» Provided records:
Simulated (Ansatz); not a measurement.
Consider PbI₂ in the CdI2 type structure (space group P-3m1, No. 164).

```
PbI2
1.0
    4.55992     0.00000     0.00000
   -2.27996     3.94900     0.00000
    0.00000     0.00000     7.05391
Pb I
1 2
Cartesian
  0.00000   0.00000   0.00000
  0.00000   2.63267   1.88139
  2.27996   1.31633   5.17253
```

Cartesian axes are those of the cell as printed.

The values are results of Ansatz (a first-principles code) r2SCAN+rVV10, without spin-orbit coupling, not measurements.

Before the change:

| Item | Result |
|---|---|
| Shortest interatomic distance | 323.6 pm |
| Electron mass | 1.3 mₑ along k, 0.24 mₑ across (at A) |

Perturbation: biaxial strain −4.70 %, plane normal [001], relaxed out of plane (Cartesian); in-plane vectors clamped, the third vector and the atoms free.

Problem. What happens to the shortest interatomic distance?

» Requirement: Quote exactly the lines running from the start of the listing above through the line where "across (at A) |" is found, and output no other lines.

» Expected answer:
Simulated (Ansatz); not a measurement.
Consider PbI₂ in the CdI2 type structure (space group P-3m1, No. 164).

```
PbI2
1.0
    4.55992     0.00000     0.00000
   -2.27996     3.94900     0.00000
    0.00000     0.00000     7.05391
Pb I
1 2
Cartesian
  0.00000   0.00000   0.00000
  0.00000   2.63267   1.88139
  2.27996   1.31633   5.17253
```

Cartesian axes are those of the cell as printed.

The values are results of Ansatz (a first-principles code) r2SCAN+rVV10, without spin-orbit coupling, not measurements.

Before the change:

| Item | Result |
|---|---|
| Shortest interatomic distance | 323.6 pm |
| Electron mass | 1.3 mₑ along k, 0.24 mₑ across (at A) |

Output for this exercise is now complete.